- _Data section_:
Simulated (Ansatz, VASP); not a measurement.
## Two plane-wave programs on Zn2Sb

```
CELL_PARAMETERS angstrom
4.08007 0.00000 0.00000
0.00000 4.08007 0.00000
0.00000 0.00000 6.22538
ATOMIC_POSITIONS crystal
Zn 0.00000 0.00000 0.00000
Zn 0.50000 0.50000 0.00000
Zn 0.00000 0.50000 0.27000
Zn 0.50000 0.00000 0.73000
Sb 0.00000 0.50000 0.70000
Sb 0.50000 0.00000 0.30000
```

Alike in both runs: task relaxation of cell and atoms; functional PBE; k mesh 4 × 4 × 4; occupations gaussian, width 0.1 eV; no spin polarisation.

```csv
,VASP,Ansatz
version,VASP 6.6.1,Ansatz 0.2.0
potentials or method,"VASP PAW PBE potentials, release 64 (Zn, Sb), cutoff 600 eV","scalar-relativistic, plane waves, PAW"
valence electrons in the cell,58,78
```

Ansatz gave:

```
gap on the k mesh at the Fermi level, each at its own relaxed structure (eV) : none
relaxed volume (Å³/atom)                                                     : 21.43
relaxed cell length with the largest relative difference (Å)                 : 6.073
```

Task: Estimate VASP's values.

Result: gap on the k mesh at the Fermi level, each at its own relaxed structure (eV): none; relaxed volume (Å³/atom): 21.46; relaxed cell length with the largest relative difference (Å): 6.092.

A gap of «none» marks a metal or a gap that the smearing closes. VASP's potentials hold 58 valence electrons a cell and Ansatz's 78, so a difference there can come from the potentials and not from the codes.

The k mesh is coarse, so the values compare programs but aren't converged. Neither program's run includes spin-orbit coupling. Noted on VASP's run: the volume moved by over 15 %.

- _Brief_:
Here the output must be the lines above from the line with "Result: gap on" to the line with "from the codes.", both included, duplicated word for word and nothing else.

- _Written solution_:
Result: gap on the k mesh at the Fermi level, each at its own relaxed structure (eV): none; relaxed volume (Å³/atom): 21.46; relaxed cell length with the largest relative difference (Å): 6.092.

A gap of «none» marks a metal or a gap that the smearing closes. VASP's potentials hold 58 valence electrons a cell and Ansatz's 78, so a difference there can come from the potentials and not from the codes.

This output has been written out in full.